Extract exactly those lines that lie between the start of the material and the line with "the first run**", including both boundary lines and no others.

#### Information supplied

_ _ _ _ _

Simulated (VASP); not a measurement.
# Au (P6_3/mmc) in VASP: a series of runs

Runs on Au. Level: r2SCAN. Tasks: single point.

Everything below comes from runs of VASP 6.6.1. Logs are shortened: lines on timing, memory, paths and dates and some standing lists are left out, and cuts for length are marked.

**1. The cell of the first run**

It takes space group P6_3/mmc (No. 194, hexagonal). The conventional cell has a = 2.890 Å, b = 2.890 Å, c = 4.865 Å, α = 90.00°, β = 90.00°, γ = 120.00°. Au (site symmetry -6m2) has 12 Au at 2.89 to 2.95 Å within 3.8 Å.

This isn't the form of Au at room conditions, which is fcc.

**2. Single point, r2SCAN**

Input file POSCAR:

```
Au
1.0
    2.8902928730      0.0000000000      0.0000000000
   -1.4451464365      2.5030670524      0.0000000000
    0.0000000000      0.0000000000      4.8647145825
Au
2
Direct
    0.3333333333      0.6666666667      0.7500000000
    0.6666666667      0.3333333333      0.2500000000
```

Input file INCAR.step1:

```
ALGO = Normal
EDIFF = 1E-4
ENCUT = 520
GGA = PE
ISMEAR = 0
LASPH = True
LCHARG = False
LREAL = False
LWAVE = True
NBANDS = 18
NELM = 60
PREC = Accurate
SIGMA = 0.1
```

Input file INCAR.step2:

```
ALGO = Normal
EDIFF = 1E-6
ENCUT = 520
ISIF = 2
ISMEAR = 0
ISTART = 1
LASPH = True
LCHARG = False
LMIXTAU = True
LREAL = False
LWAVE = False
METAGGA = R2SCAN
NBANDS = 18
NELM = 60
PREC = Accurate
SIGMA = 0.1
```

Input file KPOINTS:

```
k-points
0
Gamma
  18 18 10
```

_ _ _ _ _

#### Result
Simulated (VASP); not a measurement.
# Au (P6_3/mmc) in VASP: a series of runs

Runs on Au. Level: r2SCAN. Tasks: single point.

Everything below comes from runs of VASP 6.6.1. Logs are shortened: lines on timing, memory, paths and dates and some standing lists are left out, and cuts for length are marked.

**1. The cell of the first run**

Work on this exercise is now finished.